### RECORDS SUPPLIED:
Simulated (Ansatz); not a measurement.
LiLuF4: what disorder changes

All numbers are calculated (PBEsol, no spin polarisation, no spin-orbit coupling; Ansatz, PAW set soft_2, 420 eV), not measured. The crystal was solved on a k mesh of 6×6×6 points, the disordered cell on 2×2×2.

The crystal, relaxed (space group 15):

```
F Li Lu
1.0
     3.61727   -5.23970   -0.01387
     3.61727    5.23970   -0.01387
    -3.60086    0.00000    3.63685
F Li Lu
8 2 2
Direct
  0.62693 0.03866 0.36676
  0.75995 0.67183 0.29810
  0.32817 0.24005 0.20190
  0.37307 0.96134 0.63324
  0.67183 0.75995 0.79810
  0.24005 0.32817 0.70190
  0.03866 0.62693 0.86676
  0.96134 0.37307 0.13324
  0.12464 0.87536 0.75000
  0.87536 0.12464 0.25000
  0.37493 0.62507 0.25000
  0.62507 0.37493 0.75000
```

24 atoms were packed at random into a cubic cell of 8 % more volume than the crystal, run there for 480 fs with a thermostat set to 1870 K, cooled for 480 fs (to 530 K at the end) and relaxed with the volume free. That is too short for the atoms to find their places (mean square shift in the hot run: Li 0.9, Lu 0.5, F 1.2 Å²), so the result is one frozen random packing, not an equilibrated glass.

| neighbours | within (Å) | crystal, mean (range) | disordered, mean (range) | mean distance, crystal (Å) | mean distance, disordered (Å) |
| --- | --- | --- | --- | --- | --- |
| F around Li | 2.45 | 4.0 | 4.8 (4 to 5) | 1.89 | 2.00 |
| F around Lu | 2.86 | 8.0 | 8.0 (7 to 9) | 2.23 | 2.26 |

### ACTIVITY:
Using the listing above, return word for word each line from the one that has "disordered (Å) |" through the one that has "1.89 | 2.00 |", and no line outside that range.

### TASK OUTPUT:
| neighbours | within (Å) | crystal, mean (range) | disordered, mean (range) | mean distance, crystal (Å) | mean distance, disordered (Å) |
| --- | --- | --- | --- | --- | --- |
| F around Li | 2.45 | 4.0 | 4.8 (4 to 5) | 1.89 | 2.00 |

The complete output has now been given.